SOURCE MATERIAL:
- - - - -
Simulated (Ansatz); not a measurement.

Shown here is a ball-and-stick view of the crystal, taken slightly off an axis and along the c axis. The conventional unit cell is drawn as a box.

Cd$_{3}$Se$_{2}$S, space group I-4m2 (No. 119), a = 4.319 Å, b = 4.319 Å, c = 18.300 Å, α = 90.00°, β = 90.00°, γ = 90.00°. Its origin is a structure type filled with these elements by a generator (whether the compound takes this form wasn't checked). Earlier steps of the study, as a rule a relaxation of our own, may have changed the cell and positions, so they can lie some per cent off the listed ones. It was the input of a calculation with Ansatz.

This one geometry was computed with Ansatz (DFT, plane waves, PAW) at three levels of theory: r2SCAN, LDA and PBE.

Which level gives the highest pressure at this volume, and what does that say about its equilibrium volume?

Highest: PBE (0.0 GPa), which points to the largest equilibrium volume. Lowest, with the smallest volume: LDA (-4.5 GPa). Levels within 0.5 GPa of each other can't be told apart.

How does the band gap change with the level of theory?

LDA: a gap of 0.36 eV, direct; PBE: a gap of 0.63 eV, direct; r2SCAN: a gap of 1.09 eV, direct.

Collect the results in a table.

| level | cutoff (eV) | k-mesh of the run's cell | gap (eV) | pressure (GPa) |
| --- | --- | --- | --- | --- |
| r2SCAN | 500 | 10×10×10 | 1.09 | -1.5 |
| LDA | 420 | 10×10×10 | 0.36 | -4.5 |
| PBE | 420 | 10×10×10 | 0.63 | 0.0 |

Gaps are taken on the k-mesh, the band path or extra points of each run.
- - - - -

Start at the first line of the entries above. Set down each line exactly through the one with "0.63 | 0.0 |", and stop there.

Simulated (Ansatz); not a measurement.

Shown here is a ball-and-stick view of the crystal, taken slightly off an axis and along the c axis. The conventional unit cell is drawn as a box.

Cd$_{3}$Se$_{2}$S, space group I-4m2 (No. 119), a = 4.319 Å, b = 4.319 Å, c = 18.300 Å, α = 90.00°, β = 90.00°, γ = 90.00°. Its origin is a structure type filled with these elements by a generator (whether the compound takes this form wasn't checked). Earlier steps of the study, as a rule a relaxation of our own, may have changed the cell and positions, so they can lie some per cent off the listed ones. It was the input of a calculation with Ansatz.

This one geometry was computed with Ansatz (DFT, plane waves, PAW) at three levels of theory: r2SCAN, LDA and PBE.

Which level gives the highest pressure at this volume, and what does that say about its equilibrium volume?

Highest: PBE (0.0 GPa), which points to the largest equilibrium volume. Lowest, with the smallest volume: LDA (-4.5 GPa). Levels within 0.5 GPa of each other can't be told apart.

How does the band gap change with the level of theory?

LDA: a gap of 0.36 eV, direct; PBE: a gap of 0.63 eV, direct; r2SCAN: a gap of 1.09 eV, direct.

Collect the results in a table.

| level | cutoff (eV) | k-mesh of the run's cell | gap (eV) | pressure (GPa) |
| --- | --- | --- | --- | --- |
| r2SCAN | 500 | 10×10×10 | 1.09 | -1.5 |
| LDA | 420 | 10×10×10 | 0.36 | -4.5 |
| PBE | 420 | 10×10×10 | 0.63 | 0.0 |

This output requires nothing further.